════════════════
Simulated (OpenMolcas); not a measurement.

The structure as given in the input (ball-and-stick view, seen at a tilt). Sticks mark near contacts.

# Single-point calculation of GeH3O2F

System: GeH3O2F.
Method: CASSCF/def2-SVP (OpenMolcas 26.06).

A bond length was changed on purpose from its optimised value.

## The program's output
════════════════

* [ACTION ITEM]
From the first line of the listing above to the line with "A bond length", please transcribe each line exactly, both ends included, and nothing beyond that.

* [ANSWER SPACE]
Simulated (OpenMolcas); not a measurement.

The structure as given in the input (ball-and-stick view, seen at a tilt). Sticks mark near contacts.

# Single-point calculation of GeH3O2F

System: GeH3O2F.
Method: CASSCF/def2-SVP (OpenMolcas 26.06).

A bond length was changed on purpose from its optimised value.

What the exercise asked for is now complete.